WORK INSTRUCTION → Every record shown here must be duplicated without change.

INFORMATION →
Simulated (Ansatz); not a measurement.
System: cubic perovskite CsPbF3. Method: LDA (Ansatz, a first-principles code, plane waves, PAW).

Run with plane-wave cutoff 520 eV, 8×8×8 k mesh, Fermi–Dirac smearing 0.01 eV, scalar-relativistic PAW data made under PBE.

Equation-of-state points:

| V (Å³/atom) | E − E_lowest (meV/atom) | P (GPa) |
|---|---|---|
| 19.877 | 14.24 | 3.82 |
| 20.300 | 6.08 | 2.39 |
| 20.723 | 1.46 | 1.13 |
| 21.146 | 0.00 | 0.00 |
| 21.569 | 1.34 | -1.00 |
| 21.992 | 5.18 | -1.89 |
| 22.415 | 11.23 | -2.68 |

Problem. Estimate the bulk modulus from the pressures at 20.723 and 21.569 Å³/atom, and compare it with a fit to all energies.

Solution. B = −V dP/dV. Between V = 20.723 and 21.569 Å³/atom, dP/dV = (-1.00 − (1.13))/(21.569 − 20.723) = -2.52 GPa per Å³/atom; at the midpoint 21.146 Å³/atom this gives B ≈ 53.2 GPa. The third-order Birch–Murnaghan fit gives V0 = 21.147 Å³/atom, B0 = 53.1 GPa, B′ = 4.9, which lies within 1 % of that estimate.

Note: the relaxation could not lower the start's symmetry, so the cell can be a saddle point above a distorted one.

EXERCISE OUTPUT →
Simulated (Ansatz); not a measurement.
System: cubic perovskite CsPbF3. Method: LDA (Ansatz, a first-principles code, plane waves, PAW).

Run with plane-wave cutoff 520 eV, 8×8×8 k mesh, Fermi–Dirac smearing 0.01 eV, scalar-relativistic PAW data made under PBE.

Equation-of-state points:

| V (Å³/atom) | E − E_lowest (meV/atom) | P (GPa) |
|---|---|---|
| 19.877 | 14.24 | 3.82 |
| 20.300 | 6.08 | 2.39 |
| 20.723 | 1.46 | 1.13 |
| 21.146 | 0.00 | 0.00 |
| 21.569 | 1.34 | -1.00 |
| 21.992 | 5.18 | -1.89 |
| 22.415 | 11.23 | -2.68 |

Problem. Estimate the bulk modulus from the pressures at 20.723 and 21.569 Å³/atom, and compare it with a fit to all energies.

Solution. B = −V dP/dV. Between V = 20.723 and 21.569 Å³/atom, dP/dV = (-1.00 − (1.13))/(21.569 − 20.723) = -2.52 GPa per Å³/atom; at the midpoint 21.146 Å³/atom this gives B ≈ 53.2 GPa. The third-order Birch–Murnaghan fit gives V0 = 21.147 Å³/atom, B0 = 53.1 GPa, B′ = 4.9, which lies within 1 % of that estimate.

Note: the relaxation could not lower the start's symmetry, so the cell can be a saddle point above a distorted one.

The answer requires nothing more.